Everything from the first line of the entries through the line containing "Question: Read the bonding off the picture." is to be retyped exactly, and nothing beyond it.

###

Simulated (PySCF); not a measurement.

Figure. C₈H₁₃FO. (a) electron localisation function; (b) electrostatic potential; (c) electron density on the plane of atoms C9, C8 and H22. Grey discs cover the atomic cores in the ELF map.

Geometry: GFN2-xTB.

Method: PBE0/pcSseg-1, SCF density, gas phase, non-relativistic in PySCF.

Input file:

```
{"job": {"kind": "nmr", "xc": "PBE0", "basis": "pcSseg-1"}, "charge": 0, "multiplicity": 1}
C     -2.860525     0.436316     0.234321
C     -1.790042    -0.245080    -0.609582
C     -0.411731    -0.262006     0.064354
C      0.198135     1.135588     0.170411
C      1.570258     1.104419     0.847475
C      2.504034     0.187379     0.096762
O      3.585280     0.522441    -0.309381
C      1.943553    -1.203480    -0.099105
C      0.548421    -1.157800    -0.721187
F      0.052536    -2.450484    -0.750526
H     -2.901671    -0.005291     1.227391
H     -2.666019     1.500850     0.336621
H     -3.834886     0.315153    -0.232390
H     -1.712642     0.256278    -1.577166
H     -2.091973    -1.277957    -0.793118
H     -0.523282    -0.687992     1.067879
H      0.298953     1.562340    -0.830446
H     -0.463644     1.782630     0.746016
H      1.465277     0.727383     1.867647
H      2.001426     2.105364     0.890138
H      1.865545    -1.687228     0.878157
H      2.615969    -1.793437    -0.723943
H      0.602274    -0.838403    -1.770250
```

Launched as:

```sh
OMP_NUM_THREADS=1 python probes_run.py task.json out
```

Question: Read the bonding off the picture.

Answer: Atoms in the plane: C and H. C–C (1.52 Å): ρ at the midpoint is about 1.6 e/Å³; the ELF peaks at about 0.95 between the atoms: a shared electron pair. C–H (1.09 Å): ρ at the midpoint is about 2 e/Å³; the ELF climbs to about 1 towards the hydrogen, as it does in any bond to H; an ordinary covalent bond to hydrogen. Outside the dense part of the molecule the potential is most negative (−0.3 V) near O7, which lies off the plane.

###

◆ **Worked solution**:
Simulated (PySCF); not a measurement.

Figure. C₈H₁₃FO. (a) electron localisation function; (b) electrostatic potential; (c) electron density on the plane of atoms C9, C8 and H22. Grey discs cover the atomic cores in the ELF map.

Geometry: GFN2-xTB.

Method: PBE0/pcSseg-1, SCF density, gas phase, non-relativistic in PySCF.

Input file:

```
{"job": {"kind": "nmr", "xc": "PBE0", "basis": "pcSseg-1"}, "charge": 0, "multiplicity": 1}
C     -2.860525     0.436316     0.234321
C     -1.790042    -0.245080    -0.609582
C     -0.411731    -0.262006     0.064354
C      0.198135     1.135588     0.170411
C      1.570258     1.104419     0.847475
C      2.504034     0.187379     0.096762
O      3.585280     0.522441    -0.309381
C      1.943553    -1.203480    -0.099105
C      0.548421    -1.157800    -0.721187
F      0.052536    -2.450484    -0.750526
H     -2.901671    -0.005291     1.227391
H     -2.666019     1.500850     0.336621
H     -3.834886     0.315153    -0.232390
H     -1.712642     0.256278    -1.577166
H     -2.091973    -1.277957    -0.793118
H     -0.523282    -0.687992     1.067879
H      0.298953     1.562340    -0.830446
H     -0.463644     1.782630     0.746016
H      1.465277     0.727383     1.867647
H      2.001426     2.105364     0.890138
H      1.865545    -1.687228     0.878157
H      2.615969    -1.793437    -0.723943
H      0.602274    -0.838403    -1.770250
```

Launched as:

```sh
OMP_NUM_THREADS=1 python probes_run.py task.json out
```

Question: Read the bonding off the picture.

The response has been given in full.